REQUIRED ACTION:
Every line of the material is to be duplicated precisely.

DATASET CONTENT:
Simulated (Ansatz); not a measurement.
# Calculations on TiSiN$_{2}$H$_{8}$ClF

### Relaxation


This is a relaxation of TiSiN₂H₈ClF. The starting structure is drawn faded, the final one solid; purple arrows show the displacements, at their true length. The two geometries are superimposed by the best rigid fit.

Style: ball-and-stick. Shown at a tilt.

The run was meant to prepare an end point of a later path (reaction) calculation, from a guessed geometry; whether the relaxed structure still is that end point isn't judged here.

TASK ANSWER:
Simulated (Ansatz); not a measurement.
# Calculations on TiSiN$_{2}$H$_{8}$ClF

### Relaxation


This is a relaxation of TiSiN₂H₈ClF. The starting structure is drawn faded, the final one solid; purple arrows show the displacements, at their true length. The two geometries are superimposed by the best rigid fit.

Style: ball-and-stick. Shown at a tilt.

The run was meant to prepare an end point of a later path (reaction) calculation, from a guessed geometry; whether the relaxed structure still is that end point isn't judged here.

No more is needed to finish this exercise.